-------- AVAILABLE DATA
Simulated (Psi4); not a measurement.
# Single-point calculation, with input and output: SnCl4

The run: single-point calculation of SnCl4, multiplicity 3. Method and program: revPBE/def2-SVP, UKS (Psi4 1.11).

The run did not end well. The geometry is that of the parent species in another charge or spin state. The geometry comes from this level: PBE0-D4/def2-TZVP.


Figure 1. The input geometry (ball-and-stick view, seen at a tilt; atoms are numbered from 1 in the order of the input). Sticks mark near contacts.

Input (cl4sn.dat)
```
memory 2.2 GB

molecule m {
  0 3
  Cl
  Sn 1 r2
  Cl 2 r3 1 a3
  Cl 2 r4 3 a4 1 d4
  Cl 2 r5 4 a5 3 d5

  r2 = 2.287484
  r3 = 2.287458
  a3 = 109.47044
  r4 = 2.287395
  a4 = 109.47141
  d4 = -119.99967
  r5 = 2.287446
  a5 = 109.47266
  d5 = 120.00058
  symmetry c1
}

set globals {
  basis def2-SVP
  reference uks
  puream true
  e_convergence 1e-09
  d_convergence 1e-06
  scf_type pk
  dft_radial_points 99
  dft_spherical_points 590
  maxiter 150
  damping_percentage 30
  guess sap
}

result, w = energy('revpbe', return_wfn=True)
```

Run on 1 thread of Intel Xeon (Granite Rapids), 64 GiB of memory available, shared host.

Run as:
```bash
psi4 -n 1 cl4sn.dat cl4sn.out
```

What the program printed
----------------

Copy the records above exactly, from the first line through the line containing "The run: single-point", and include nothing else.

- WRITTEN ANSWER -
Simulated (Psi4); not a measurement.
# Single-point calculation, with input and output: SnCl4

The run: single-point calculation of SnCl4, multiplicity 3. Method and program: revPBE/def2-SVP, UKS (Psi4 1.11).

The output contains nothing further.